REQUIREMENT: The expected output is the complete listing, unchanged.

-=-=-

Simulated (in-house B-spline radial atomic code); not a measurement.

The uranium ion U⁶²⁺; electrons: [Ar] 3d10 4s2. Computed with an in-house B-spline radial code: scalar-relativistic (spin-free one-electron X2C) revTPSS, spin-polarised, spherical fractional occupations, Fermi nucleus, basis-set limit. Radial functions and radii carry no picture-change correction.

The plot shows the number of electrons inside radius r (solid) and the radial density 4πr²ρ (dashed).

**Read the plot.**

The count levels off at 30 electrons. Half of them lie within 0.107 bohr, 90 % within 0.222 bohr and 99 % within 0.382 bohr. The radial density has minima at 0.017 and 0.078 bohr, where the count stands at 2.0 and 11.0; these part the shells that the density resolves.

-=-=-

WRITTEN RESPONSE:
Simulated (in-house B-spline radial atomic code); not a measurement.

The uranium ion U⁶²⁺; electrons: [Ar] 3d10 4s2. Computed with an in-house B-spline radial code: scalar-relativistic (spin-free one-electron X2C) revTPSS, spin-polarised, spherical fractional occupations, Fermi nucleus, basis-set limit. Radial functions and radii carry no picture-change correction.

The plot shows the number of electrons inside radius r (solid) and the radial density 4πr²ρ (dashed).

**Read the plot.**

The count levels off at 30 electrons. Half of them lie within 0.107 bohr, 90 % within 0.222 bohr and 99 % within 0.382 bohr. The radial density has minima at 0.017 and 0.078 bohr, where the count stands at 2.0 and 11.0; these part the shells that the density resolves.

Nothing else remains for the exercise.